EXCERPTED RECORDS:
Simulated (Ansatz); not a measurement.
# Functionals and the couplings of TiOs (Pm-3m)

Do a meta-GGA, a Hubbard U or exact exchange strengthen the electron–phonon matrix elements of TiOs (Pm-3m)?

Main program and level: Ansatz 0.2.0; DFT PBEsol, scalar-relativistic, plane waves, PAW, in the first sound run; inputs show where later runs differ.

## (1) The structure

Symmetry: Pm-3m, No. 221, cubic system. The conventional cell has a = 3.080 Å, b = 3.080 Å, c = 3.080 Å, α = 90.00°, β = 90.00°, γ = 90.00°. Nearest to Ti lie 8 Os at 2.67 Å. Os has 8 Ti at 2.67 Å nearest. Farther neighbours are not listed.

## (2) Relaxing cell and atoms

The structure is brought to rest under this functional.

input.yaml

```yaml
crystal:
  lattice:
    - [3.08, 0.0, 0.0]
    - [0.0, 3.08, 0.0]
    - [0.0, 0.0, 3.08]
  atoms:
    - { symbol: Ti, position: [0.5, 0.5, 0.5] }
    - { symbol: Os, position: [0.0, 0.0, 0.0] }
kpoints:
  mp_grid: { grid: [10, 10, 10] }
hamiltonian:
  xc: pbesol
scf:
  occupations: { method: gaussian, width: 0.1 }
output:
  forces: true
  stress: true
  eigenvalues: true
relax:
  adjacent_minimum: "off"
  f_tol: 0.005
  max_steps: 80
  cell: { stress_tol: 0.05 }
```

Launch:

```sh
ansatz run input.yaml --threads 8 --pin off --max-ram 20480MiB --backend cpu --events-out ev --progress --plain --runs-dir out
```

WORK INSTRUCTION: Can you repeat, word for word, every line above from the one containing "# Functionals and" down to the one containing "The structure is", including both?

YOUR RESPONSE:
# Functionals and the couplings of TiOs (Pm-3m)

Do a meta-GGA, a Hubbard U or exact exchange strengthen the electron–phonon matrix elements of TiOs (Pm-3m)?

Main program and level: Ansatz 0.2.0; DFT PBEsol, scalar-relativistic, plane waves, PAW, in the first sound run; inputs show where later runs differ.

## (1) The structure

Symmetry: Pm-3m, No. 221, cubic system. The conventional cell has a = 3.080 Å, b = 3.080 Å, c = 3.080 Å, α = 90.00°, β = 90.00°, γ = 90.00°. Nearest to Ti lie 8 Os at 2.67 Å. Os has 8 Ti at 2.67 Å nearest. Farther neighbours are not listed.

## (2) Relaxing cell and atoms

The structure is brought to rest under this functional.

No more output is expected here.